DATA EXTRACT –
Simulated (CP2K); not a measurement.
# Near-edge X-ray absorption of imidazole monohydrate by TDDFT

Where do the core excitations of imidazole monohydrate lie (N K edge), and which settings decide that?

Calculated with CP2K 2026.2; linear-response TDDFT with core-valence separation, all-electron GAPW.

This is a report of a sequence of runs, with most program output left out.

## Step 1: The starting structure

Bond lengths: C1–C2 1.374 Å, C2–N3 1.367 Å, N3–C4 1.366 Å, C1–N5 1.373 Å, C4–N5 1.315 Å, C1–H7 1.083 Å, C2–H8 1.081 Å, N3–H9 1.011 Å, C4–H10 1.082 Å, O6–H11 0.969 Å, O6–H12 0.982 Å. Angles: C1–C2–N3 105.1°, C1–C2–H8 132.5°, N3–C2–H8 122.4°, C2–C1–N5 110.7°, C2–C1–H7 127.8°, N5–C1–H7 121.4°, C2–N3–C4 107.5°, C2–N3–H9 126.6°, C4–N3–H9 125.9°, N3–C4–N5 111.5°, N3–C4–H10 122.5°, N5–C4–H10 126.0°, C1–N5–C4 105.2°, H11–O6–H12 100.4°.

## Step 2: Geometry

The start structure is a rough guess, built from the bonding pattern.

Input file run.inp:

ASSIGNMENT –
Transcribe the listing above line for line, from the first line to the line containing "This is a report", inclusive, with no other lines.

EXPECTED ANSWER –
Simulated (CP2K); not a measurement.
# Near-edge X-ray absorption of imidazole monohydrate by TDDFT

Where do the core excitations of imidazole monohydrate lie (N K edge), and which settings decide that?

Calculated with CP2K 2026.2; linear-response TDDFT with core-valence separation, all-electron GAPW.

This is a report of a sequence of runs, with most program output left out.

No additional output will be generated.